_Work order_.
Take the records below and retype them line by line, from the first line through the one containing "Geometry: r2SCAN-D4/def2-SVP."; stop there.

_Records supplied_.
※ ※ ※

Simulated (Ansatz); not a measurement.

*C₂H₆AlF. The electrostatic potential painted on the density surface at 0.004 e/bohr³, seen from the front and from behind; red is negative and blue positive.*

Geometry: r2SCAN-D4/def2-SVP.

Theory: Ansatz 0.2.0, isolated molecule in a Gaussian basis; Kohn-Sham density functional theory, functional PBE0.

※ ※ ※

_Task output_.
Simulated (Ansatz); not a measurement.

*C₂H₆AlF. The electrostatic potential painted on the density surface at 0.004 e/bohr³, seen from the front and from behind; red is negative and blue positive.*

Geometry: r2SCAN-D4/def2-SVP.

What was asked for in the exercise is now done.